*Action item*:
Take the material below and reproduce, word for word, only the lines from the line with "Harmonic thermodynamic functions" through the line with "S in J/mol-atom/K.".

*Data supplied*:
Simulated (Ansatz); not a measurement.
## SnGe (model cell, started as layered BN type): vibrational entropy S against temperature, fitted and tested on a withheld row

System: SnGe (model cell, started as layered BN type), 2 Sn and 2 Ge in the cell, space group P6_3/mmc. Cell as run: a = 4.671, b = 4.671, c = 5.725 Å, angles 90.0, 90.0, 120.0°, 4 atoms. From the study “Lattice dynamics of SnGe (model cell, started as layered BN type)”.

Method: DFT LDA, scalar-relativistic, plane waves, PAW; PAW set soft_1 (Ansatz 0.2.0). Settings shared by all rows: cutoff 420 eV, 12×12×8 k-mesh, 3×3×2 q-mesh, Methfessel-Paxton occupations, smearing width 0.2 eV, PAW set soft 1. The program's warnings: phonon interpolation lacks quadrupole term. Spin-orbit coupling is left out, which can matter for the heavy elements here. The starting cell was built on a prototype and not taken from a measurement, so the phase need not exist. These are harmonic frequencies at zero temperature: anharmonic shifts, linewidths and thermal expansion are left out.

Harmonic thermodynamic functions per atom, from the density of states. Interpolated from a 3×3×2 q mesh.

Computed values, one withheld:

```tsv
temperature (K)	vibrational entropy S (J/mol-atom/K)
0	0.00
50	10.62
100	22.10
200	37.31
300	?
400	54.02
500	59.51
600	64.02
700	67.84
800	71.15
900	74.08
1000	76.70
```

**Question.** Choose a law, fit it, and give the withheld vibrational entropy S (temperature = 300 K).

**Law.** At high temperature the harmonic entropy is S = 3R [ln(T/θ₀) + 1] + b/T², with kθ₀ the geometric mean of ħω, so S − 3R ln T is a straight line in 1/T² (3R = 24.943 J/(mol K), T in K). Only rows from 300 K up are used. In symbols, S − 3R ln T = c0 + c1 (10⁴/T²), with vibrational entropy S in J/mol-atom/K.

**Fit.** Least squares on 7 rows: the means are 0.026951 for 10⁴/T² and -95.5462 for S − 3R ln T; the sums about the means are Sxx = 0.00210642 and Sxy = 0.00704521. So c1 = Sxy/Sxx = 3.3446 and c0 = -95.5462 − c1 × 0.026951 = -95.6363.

*Task response*:
Harmonic thermodynamic functions per atom, from the density of states. Interpolated from a 3×3×2 q mesh.

Computed values, one withheld:

```tsv
temperature (K)	vibrational entropy S (J/mol-atom/K)
0	0.00
50	10.62
100	22.10
200	37.31
300	?
400	54.02
500	59.51
600	64.02
700	67.84
800	71.15
900	74.08
1000	76.70
```

**Question.** Choose a law, fit it, and give the withheld vibrational entropy S (temperature = 300 K).

**Law.** At high temperature the harmonic entropy is S = 3R [ln(T/θ₀) + 1] + b/T², with kθ₀ the geometric mean of ħω, so S − 3R ln T is a straight line in 1/T² (3R = 24.943 J/(mol K), T in K). Only rows from 300 K up are used. In symbols, S − 3R ln T = c0 + c1 (10⁴/T²), with vibrational entropy S in J/mol-atom/K.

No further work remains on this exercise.